*** Opening Dataset excerpts ***

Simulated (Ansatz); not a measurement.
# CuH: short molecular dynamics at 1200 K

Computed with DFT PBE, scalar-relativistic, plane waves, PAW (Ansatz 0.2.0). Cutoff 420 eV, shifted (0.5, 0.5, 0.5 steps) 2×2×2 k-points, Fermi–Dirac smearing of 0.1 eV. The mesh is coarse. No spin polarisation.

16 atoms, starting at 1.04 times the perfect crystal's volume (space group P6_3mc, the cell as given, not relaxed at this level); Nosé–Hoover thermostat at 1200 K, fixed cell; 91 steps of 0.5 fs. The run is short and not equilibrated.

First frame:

*** Closing Dataset excerpts ***

**Brief**. Scan the listing above for the line that has "# CuH: short molecular dynamics at 1200 K", then copy exactly from that line through the line that has "16 atoms, starting".

**Response**.
# CuH: short molecular dynamics at 1200 K

Computed with DFT PBE, scalar-relativistic, plane waves, PAW (Ansatz 0.2.0). Cutoff 420 eV, shifted (0.5, 0.5, 0.5 steps) 2×2×2 k-points, Fermi–Dirac smearing of 0.1 eV. The mesh is coarse. No spin polarisation.

16 atoms, starting at 1.04 times the perfect crystal's volume (space group P6_3mc, the cell as given, not relaxed at this level); Nosé–Hoover thermostat at 1200 K, fixed cell; 91 steps of 0.5 fs. The run is short and not equilibrated.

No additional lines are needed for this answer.